Please copy exactly the lines from the top of the data through the line containing "the relaxation end?", and nothing else.

====

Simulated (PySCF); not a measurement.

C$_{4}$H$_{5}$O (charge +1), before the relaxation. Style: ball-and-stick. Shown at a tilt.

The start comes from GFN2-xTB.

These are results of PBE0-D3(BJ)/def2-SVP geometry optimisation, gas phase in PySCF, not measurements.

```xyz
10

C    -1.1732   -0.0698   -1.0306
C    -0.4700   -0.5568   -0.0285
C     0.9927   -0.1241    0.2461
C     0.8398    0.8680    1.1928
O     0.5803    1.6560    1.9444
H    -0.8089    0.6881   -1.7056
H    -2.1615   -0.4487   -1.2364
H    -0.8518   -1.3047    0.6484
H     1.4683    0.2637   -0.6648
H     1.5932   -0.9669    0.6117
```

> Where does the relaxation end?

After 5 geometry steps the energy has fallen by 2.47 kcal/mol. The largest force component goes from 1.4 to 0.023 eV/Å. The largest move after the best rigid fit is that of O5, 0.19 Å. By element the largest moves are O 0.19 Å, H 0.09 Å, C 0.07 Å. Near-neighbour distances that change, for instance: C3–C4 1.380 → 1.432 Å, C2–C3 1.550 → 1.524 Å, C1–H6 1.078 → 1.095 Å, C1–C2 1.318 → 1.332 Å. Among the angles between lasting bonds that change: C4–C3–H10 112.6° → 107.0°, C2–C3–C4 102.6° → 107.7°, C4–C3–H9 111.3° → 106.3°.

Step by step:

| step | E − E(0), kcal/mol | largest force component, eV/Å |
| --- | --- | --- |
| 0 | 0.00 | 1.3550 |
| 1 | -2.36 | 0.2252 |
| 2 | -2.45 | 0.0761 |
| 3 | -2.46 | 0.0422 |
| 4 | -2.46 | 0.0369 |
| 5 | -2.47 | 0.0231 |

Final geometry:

====

*Response*
Simulated (PySCF); not a measurement.

C$_{4}$H$_{5}$O (charge +1), before the relaxation. Style: ball-and-stick. Shown at a tilt.

The start comes from GFN2-xTB.

These are results of PBE0-D3(BJ)/def2-SVP geometry optimisation, gas phase in PySCF, not measurements.

```xyz
10

C    -1.1732   -0.0698   -1.0306
C    -0.4700   -0.5568   -0.0285
C     0.9927   -0.1241    0.2461
C     0.8398    0.8680    1.1928
O     0.5803    1.6560    1.9444
H    -0.8089    0.6881   -1.7056
H    -2.1615   -0.4487   -1.2364
H    -0.8518   -1.3047    0.6484
H     1.4683    0.2637   -0.6648
H     1.5932   -0.9669    0.6117
```

> Where does the relaxation end?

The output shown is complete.